**Requirement**
Every line from the first in the listing below to the line containing "Theory: Ansatz 0.2.0, RKS BHLYP-D4/def2-SVP." is to be repeated exactly, and no line past it.

**Source data**
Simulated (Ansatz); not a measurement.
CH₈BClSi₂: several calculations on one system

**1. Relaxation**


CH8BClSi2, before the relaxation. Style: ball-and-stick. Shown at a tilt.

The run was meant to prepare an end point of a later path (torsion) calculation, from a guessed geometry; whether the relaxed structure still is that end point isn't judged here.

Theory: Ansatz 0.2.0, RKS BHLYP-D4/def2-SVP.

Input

**Exercise result**
Simulated (Ansatz); not a measurement.
CH₈BClSi₂: several calculations on one system

**1. Relaxation**


CH8BClSi2, before the relaxation. Style: ball-and-stick. Shown at a tilt.

The run was meant to prepare an end point of a later path (torsion) calculation, from a guessed geometry; whether the relaxed structure still is that end point isn't judged here.

Theory: Ansatz 0.2.0, RKS BHLYP-D4/def2-SVP.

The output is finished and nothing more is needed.